→ Action item:
Transcribe the data below verbatim from the line with "0.000 | 0.469 |" to the line with "0.000 | -0.014 |". Include both of those lines.

*** Listed records ***
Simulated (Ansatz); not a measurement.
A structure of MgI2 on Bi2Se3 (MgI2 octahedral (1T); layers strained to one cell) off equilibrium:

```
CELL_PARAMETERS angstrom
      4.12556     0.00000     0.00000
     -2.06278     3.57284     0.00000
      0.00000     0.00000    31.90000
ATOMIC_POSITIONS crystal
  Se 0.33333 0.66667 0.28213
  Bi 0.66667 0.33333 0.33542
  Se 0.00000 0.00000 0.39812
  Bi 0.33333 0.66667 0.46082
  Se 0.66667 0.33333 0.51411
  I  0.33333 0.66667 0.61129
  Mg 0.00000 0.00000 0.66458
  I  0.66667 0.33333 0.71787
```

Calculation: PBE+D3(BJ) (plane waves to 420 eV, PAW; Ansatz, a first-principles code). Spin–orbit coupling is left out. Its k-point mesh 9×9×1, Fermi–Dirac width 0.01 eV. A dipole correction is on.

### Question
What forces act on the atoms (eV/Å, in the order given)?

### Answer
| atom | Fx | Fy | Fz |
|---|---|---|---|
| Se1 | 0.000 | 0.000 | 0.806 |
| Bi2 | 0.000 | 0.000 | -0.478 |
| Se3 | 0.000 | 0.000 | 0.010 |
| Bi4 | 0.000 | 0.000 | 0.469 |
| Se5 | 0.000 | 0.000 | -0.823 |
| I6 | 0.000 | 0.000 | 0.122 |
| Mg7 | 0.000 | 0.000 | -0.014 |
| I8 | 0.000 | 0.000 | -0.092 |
*** End of Listed records ***

→ Problem solution:
| Bi4 | 0.000 | 0.000 | 0.469 |
| Se5 | 0.000 | 0.000 | -0.823 |
| I6 | 0.000 | 0.000 | 0.122 |
| Mg7 | 0.000 | 0.000 | -0.014 |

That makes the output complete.